→ TASK ITEM: Below are some records. Return exactly the lines from the one with "- k-points at the start of the run: 22" to the one with "- Total spin moment of the cell: about 5.5 μB", and nothing else.

*** Block opens ***

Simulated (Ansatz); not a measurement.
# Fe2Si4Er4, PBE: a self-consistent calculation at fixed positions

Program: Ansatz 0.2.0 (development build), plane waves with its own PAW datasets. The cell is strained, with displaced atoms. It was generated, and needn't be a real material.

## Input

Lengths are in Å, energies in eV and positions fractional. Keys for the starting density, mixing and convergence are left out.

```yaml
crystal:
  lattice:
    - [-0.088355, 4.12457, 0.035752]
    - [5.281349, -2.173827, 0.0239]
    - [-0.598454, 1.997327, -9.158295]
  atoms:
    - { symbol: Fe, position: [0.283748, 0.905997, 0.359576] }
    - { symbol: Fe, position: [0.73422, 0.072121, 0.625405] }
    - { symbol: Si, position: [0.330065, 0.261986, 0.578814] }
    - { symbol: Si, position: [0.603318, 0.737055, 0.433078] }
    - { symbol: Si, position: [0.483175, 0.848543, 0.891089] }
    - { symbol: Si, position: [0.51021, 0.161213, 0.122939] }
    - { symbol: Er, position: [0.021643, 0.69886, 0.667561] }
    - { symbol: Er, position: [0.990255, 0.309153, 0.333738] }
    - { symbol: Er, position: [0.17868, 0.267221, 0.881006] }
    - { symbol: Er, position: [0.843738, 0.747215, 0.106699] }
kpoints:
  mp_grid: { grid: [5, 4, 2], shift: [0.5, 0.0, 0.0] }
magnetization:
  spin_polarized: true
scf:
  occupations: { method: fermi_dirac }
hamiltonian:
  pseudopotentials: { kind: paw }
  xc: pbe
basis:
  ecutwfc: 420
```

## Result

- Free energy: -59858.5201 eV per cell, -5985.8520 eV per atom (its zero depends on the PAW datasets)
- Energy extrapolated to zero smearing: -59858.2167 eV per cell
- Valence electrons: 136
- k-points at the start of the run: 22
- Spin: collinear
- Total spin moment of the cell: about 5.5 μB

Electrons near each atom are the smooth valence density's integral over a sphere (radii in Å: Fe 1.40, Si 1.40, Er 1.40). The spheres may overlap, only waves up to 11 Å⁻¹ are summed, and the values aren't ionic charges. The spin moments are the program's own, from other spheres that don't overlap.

*** Block closes ***

→ TASK ANSWER:
- k-points at the start of the run: 22
- Spin: collinear
- Total spin moment of the cell: about 5.5 μB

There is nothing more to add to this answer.